Data records →
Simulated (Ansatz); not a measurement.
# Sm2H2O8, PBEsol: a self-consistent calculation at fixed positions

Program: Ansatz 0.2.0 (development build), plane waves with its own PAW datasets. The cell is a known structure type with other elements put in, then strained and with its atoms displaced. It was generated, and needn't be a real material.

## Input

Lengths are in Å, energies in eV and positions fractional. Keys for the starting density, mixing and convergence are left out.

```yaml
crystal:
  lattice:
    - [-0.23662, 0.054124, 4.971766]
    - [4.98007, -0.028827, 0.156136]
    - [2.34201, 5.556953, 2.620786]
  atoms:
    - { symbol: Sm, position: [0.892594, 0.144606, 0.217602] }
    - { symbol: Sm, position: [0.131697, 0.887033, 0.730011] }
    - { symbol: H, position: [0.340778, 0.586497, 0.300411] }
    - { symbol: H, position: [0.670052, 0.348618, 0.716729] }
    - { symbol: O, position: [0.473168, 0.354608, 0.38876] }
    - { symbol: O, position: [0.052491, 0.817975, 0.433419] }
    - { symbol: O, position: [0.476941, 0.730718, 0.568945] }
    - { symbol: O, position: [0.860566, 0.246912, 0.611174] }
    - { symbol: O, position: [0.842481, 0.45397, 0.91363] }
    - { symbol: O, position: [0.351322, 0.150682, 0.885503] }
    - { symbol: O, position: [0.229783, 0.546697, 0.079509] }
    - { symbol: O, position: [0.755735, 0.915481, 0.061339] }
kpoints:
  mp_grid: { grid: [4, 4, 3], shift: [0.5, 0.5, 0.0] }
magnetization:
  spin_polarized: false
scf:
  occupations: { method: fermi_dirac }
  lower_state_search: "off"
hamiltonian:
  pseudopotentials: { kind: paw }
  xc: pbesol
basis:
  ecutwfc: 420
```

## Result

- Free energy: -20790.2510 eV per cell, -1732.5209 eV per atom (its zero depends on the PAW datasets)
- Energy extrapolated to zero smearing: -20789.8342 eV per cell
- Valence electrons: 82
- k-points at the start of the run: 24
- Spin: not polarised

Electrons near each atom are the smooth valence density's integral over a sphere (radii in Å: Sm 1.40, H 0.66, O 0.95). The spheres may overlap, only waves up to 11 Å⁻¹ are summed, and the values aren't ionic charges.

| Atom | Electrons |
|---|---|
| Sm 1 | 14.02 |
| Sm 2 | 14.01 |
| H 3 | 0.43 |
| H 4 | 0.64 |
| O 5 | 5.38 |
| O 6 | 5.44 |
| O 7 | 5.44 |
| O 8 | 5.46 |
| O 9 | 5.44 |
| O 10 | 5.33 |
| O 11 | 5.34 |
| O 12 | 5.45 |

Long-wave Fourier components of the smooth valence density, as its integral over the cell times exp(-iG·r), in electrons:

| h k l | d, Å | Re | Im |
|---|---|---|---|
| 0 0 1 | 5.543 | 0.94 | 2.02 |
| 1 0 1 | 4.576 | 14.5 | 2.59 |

Action item → Go through the material above and output exactly the lines from the one containing "- Free energy: -20790.2510" through the one containing "0.94 | 2.02 |".

Expected answer →
- Free energy: -20790.2510 eV per cell, -1732.5209 eV per atom (its zero depends on the PAW datasets)
- Energy extrapolated to zero smearing: -20789.8342 eV per cell
- Valence electrons: 82
- k-points at the start of the run: 24
- Spin: not polarised

Electrons near each atom are the smooth valence density's integral over a sphere (radii in Å: Sm 1.40, H 0.66, O 0.95). The spheres may overlap, only waves up to 11 Å⁻¹ are summed, and the values aren't ionic charges.

| Atom | Electrons |
|---|---|
| Sm 1 | 14.02 |
| Sm 2 | 14.01 |
| H 3 | 0.43 |
| H 4 | 0.64 |
| O 5 | 5.38 |
| O 6 | 5.44 |
| O 7 | 5.44 |
| O 8 | 5.46 |
| O 9 | 5.44 |
| O 10 | 5.33 |
| O 11 | 5.34 |
| O 12 | 5.45 |

Long-wave Fourier components of the smooth valence density, as its integral over the cell times exp(-iG·r), in electrons:

| h k l | d, Å | Re | Im |
|---|---|---|---|
| 0 0 1 | 5.543 | 0.94 | 2.02 |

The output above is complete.